__Work item__.
Nothing but the lines from the start of the records below through the line that has "Zero-point change −14.3" should appear, each exactly as given.

::: Data section

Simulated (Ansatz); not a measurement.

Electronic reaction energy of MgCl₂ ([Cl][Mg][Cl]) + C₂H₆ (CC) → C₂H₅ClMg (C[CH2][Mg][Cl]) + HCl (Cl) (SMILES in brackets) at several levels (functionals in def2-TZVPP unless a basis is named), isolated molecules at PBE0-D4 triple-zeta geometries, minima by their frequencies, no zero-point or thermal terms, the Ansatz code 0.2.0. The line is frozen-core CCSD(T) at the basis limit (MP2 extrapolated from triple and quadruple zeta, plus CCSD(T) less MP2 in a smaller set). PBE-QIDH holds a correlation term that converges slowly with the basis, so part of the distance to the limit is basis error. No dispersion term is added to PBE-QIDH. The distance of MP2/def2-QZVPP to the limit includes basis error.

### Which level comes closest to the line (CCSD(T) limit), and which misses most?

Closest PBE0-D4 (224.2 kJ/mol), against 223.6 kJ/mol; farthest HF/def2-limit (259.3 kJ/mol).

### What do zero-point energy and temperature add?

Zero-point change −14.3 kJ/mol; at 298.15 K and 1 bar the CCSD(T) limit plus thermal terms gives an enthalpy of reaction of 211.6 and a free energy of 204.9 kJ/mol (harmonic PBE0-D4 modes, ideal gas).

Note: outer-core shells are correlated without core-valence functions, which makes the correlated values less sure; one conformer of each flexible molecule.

::::::

__Answer space__.
Simulated (Ansatz); not a measurement.

Electronic reaction energy of MgCl₂ ([Cl][Mg][Cl]) + C₂H₆ (CC) → C₂H₅ClMg (C[CH2][Mg][Cl]) + HCl (Cl) (SMILES in brackets) at several levels (functionals in def2-TZVPP unless a basis is named), isolated molecules at PBE0-D4 triple-zeta geometries, minima by their frequencies, no zero-point or thermal terms, the Ansatz code 0.2.0. The line is frozen-core CCSD(T) at the basis limit (MP2 extrapolated from triple and quadruple zeta, plus CCSD(T) less MP2 in a smaller set). PBE-QIDH holds a correlation term that converges slowly with the basis, so part of the distance to the limit is basis error. No dispersion term is added to PBE-QIDH. The distance of MP2/def2-QZVPP to the limit includes basis error.

### Which level comes closest to the line (CCSD(T) limit), and which misses most?

Closest PBE0-D4 (224.2 kJ/mol), against 223.6 kJ/mol; farthest HF/def2-limit (259.3 kJ/mol).

### What do zero-point energy and temperature add?

Zero-point change −14.3 kJ/mol; at 298.15 K and 1 bar the CCSD(T) limit plus thermal terms gives an enthalpy of reaction of 211.6 and a free energy of 204.9 kJ/mol (harmonic PBE0-D4 modes, ideal gas).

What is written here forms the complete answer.